▶ _DATASET EXTRACT_
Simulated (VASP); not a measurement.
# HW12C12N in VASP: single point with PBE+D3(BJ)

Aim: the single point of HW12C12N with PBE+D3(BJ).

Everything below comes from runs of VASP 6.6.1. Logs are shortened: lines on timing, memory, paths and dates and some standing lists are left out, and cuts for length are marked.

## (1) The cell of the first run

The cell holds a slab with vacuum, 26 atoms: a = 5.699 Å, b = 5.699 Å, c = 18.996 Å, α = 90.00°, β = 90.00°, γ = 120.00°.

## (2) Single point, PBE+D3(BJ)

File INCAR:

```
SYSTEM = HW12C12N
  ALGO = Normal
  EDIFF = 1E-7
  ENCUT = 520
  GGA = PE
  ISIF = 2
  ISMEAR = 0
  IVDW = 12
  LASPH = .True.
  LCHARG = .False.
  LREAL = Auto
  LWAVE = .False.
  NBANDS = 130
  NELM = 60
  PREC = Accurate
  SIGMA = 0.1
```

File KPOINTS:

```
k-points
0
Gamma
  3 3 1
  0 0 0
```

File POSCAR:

▶ _ACTION ITEM_
Above are the records; copy exactly the lines from the line with "# HW12C12N in" through the line with "Everything below comes", both included.

▶ _WRITTEN RESPONSE_
# HW12C12N in VASP: single point with PBE+D3(BJ)

Aim: the single point of HW12C12N with PBE+D3(BJ).

Everything below comes from runs of VASP 6.6.1. Logs are shortened: lines on timing, memory, paths and dates and some standing lists are left out, and cuts for length are marked.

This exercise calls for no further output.